#### Extracted material:
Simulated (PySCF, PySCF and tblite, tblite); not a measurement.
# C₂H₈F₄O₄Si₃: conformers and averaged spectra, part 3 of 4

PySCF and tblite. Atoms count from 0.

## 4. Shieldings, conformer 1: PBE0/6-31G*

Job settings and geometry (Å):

#### Required action:
Repeat every record exactly, so that nothing is lost or altered.

#### Written answer:
Simulated (PySCF, PySCF and tblite, tblite); not a measurement.
# C₂H₈F₄O₄Si₃: conformers and averaged spectra, part 3 of 4

PySCF and tblite. Atoms count from 0.

## 4. Shieldings, conformer 1: PBE0/6-31G*

Job settings and geometry (Å):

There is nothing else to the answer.